STORED DATA —
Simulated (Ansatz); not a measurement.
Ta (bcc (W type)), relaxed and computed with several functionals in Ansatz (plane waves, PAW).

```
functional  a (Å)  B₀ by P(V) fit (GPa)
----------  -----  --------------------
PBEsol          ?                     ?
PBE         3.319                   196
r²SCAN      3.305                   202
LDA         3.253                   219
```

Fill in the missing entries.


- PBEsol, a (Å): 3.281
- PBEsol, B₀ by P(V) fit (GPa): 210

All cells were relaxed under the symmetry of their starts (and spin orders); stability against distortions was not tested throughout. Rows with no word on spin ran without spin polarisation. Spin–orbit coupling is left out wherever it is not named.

ACTIVITY — This exercise calls for every record above to be written out again exactly.

WRITTEN SOLUTION —
Simulated (Ansatz); not a measurement.
Ta (bcc (W type)), relaxed and computed with several functionals in Ansatz (plane waves, PAW).

```
functional  a (Å)  B₀ by P(V) fit (GPa)
----------  -----  --------------------
PBEsol          ?                     ?
PBE         3.319                   196
r²SCAN      3.305                   202
LDA         3.253                   219
```

Fill in the missing entries.


- PBEsol, a (Å): 3.281
- PBEsol, B₀ by P(V) fit (GPa): 210

All cells were relaxed under the symmetry of their starts (and spin orders); stability against distortions was not tested throughout. Rows with no word on spin ran without spin polarisation. Spin–orbit coupling is left out wherever it is not named.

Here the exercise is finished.